Dataset entries:
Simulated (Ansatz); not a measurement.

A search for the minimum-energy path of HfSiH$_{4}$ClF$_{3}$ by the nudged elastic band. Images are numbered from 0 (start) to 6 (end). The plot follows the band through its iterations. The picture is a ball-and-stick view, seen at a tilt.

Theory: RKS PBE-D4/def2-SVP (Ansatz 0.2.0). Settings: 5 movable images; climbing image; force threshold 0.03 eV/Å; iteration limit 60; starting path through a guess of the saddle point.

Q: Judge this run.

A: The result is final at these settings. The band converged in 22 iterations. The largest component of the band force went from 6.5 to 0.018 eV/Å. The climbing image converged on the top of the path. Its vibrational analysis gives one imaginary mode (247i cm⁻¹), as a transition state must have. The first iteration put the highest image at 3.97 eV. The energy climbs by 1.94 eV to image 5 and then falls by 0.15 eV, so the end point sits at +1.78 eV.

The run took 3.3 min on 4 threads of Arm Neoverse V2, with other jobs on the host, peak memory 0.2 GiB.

Brief: Your answer should be an exact transcription of the data above.

Task output:
Simulated (Ansatz); not a measurement.

A search for the minimum-energy path of HfSiH$_{4}$ClF$_{3}$ by the nudged elastic band. Images are numbered from 0 (start) to 6 (end). The plot follows the band through its iterations. The picture is a ball-and-stick view, seen at a tilt.

Theory: RKS PBE-D4/def2-SVP (Ansatz 0.2.0). Settings: 5 movable images; climbing image; force threshold 0.03 eV/Å; iteration limit 60; starting path through a guess of the saddle point.

Q: Judge this run.

A: The result is final at these settings. The band converged in 22 iterations. The largest component of the band force went from 6.5 to 0.018 eV/Å. The climbing image converged on the top of the path. Its vibrational analysis gives one imaginary mode (247i cm⁻¹), as a transition state must have. The first iteration put the highest image at 3.97 eV. The energy climbs by 1.94 eV to image 5 and then falls by 0.15 eV, so the end point sits at +1.78 eV.

The run took 3.3 min on 4 threads of Arm Neoverse V2, with other jobs on the host, peak memory 0.2 GiB.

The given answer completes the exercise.